Records supplied
————————

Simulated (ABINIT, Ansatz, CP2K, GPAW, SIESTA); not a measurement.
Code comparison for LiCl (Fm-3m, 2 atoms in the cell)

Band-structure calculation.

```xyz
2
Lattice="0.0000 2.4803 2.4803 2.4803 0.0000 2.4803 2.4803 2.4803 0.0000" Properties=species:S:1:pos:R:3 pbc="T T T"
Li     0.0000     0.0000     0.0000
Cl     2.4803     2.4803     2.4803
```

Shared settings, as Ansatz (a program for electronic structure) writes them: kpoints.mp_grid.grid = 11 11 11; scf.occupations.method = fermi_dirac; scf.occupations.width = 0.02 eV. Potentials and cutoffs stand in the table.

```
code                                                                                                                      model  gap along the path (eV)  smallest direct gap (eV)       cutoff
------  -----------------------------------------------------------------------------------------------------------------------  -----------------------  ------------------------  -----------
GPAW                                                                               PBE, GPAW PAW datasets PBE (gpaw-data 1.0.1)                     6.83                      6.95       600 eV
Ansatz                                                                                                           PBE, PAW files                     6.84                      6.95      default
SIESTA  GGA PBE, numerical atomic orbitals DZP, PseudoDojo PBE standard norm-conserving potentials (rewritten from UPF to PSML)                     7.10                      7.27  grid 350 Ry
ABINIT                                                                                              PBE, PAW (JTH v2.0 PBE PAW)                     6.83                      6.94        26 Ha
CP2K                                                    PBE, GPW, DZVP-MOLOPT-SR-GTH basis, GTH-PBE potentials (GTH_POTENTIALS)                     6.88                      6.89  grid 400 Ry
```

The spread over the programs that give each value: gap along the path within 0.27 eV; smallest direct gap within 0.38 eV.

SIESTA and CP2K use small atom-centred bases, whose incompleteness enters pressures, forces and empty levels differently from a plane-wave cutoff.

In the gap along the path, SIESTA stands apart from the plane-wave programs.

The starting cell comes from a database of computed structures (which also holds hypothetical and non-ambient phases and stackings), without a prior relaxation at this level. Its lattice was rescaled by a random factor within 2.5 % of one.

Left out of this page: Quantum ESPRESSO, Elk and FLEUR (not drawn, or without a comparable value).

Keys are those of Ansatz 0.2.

————————

Brief
Reproduce only the lines from the top of the material through the one bearing "The spread over", each exactly as it stands.

Exercise output
Simulated (ABINIT, Ansatz, CP2K, GPAW, SIESTA); not a measurement.
Code comparison for LiCl (Fm-3m, 2 atoms in the cell)

Band-structure calculation.

```xyz
2
Lattice="0.0000 2.4803 2.4803 2.4803 0.0000 2.4803 2.4803 2.4803 0.0000" Properties=species:S:1:pos:R:3 pbc="T T T"
Li     0.0000     0.0000     0.0000
Cl     2.4803     2.4803     2.4803
```

Shared settings, as Ansatz (a program for electronic structure) writes them: kpoints.mp_grid.grid = 11 11 11; scf.occupations.method = fermi_dirac; scf.occupations.width = 0.02 eV. Potentials and cutoffs stand in the table.

```
code                                                                                                                      model  gap along the path (eV)  smallest direct gap (eV)       cutoff
------  -----------------------------------------------------------------------------------------------------------------------  -----------------------  ------------------------  -----------
GPAW                                                                               PBE, GPAW PAW datasets PBE (gpaw-data 1.0.1)                     6.83                      6.95       600 eV
Ansatz                                                                                                           PBE, PAW files                     6.84                      6.95      default
SIESTA  GGA PBE, numerical atomic orbitals DZP, PseudoDojo PBE standard norm-conserving potentials (rewritten from UPF to PSML)                     7.10                      7.27  grid 350 Ry
ABINIT                                                                                              PBE, PAW (JTH v2.0 PBE PAW)                     6.83                      6.94        26 Ha
CP2K                                                    PBE, GPW, DZVP-MOLOPT-SR-GTH basis, GTH-PBE potentials (GTH_POTENTIALS)                     6.88                      6.89  grid 400 Ry
```

The spread over the programs that give each value: gap along the path within 0.27 eV; smallest direct gap within 0.38 eV.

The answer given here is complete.